◇ ◇ ◇ ◇

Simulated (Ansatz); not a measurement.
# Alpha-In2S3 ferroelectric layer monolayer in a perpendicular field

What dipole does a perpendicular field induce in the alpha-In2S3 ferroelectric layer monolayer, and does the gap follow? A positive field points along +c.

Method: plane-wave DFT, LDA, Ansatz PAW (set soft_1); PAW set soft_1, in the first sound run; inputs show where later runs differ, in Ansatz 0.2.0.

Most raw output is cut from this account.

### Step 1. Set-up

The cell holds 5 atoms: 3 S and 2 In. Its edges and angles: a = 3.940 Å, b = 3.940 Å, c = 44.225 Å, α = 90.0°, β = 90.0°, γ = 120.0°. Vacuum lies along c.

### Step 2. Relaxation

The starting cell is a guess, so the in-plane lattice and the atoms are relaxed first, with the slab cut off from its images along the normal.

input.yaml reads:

◇ ◇ ◇ ◇

The entries must all be transcribed exactly.

## WORKED SOLUTION
Simulated (Ansatz); not a measurement.
# Alpha-In2S3 ferroelectric layer monolayer in a perpendicular field

What dipole does a perpendicular field induce in the alpha-In2S3 ferroelectric layer monolayer, and does the gap follow? A positive field points along +c.

Method: plane-wave DFT, LDA, Ansatz PAW (set soft_1); PAW set soft_1, in the first sound run; inputs show where later runs differ, in Ansatz 0.2.0.

Most raw output is cut from this account.

### Step 1. Set-up

The cell holds 5 atoms: 3 S and 2 In. Its edges and angles: a = 3.940 Å, b = 3.940 Å, c = 44.225 Å, α = 90.0°, β = 90.0°, γ = 120.0°. Vacuum lies along c.

### Step 2. Relaxation

The starting cell is a guess, so the in-plane lattice and the atoms are relaxed first, with the slab cut off from its images along the normal.

input.yaml reads:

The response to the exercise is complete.